# TASK ITEM:
Restate exactly the lines from the top of the listing below to the line containing "This step: DFT, PBEsol, plane"; the remaining lines are not wanted.

# DATA:
▼▼▼

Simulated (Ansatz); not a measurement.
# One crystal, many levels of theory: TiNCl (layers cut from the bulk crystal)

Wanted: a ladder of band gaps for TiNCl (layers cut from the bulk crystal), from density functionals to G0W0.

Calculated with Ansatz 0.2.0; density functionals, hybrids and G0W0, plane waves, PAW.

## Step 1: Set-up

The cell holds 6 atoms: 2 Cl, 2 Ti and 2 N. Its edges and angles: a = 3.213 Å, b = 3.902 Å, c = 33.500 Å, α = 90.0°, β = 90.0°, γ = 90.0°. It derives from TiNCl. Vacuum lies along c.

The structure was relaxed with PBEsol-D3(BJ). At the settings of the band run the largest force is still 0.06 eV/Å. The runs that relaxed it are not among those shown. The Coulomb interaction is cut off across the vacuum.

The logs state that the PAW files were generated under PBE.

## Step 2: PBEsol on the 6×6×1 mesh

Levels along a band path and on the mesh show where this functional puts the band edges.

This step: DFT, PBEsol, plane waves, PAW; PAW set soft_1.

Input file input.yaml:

▲▲▲

# EXERCISE SOLUTION:
Simulated (Ansatz); not a measurement.
# One crystal, many levels of theory: TiNCl (layers cut from the bulk crystal)

Wanted: a ladder of band gaps for TiNCl (layers cut from the bulk crystal), from density functionals to G0W0.

Calculated with Ansatz 0.2.0; density functionals, hybrids and G0W0, plane waves, PAW.

## Step 1: Set-up

The cell holds 6 atoms: 2 Cl, 2 Ti and 2 N. Its edges and angles: a = 3.213 Å, b = 3.902 Å, c = 33.500 Å, α = 90.0°, β = 90.0°, γ = 90.0°. It derives from TiNCl. Vacuum lies along c.

The structure was relaxed with PBEsol-D3(BJ). At the settings of the band run the largest force is still 0.06 eV/Å. The runs that relaxed it are not among those shown. The Coulomb interaction is cut off across the vacuum.

The logs state that the PAW files were generated under PBE.

## Step 2: PBEsol on the 6×6×1 mesh

Levels along a band path and on the mesh show where this functional puts the band edges.

This step: DFT, PBEsol, plane waves, PAW; PAW set soft_1.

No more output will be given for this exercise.